Task item
Reproduce all of the data word for word.

+++ Input data +++

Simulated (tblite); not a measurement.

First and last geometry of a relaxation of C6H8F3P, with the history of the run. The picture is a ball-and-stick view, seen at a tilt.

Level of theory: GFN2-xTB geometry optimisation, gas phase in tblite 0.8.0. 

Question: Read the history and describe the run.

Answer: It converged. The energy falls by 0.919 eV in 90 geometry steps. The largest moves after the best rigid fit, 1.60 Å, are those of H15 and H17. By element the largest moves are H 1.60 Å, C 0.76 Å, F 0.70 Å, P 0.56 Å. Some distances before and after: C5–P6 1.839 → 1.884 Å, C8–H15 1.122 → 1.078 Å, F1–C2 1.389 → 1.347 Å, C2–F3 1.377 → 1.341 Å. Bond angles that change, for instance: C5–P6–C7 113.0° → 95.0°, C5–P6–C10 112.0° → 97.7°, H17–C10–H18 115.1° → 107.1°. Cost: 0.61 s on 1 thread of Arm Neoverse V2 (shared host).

+++

Written answer
Simulated (tblite); not a measurement.

First and last geometry of a relaxation of C6H8F3P, with the history of the run. The picture is a ball-and-stick view, seen at a tilt.

Level of theory: GFN2-xTB geometry optimisation, gas phase in tblite 0.8.0. 

Question: Read the history and describe the run.

Answer: It converged. The energy falls by 0.919 eV in 90 geometry steps. The largest moves after the best rigid fit, 1.60 Å, are those of H15 and H17. By element the largest moves are H 1.60 Å, C 0.76 Å, F 0.70 Å, P 0.56 Å. Some distances before and after: C5–P6 1.839 → 1.884 Å, C8–H15 1.122 → 1.078 Å, F1–C2 1.389 → 1.347 Å, C2–F3 1.377 → 1.341 Å. Bond angles that change, for instance: C5–P6–C7 113.0° → 95.0°, C5–P6–C10 112.0° → 97.7°, H17–C10–H18 115.1° → 107.1°. Cost: 0.61 s on 1 thread of Arm Neoverse V2 (shared host).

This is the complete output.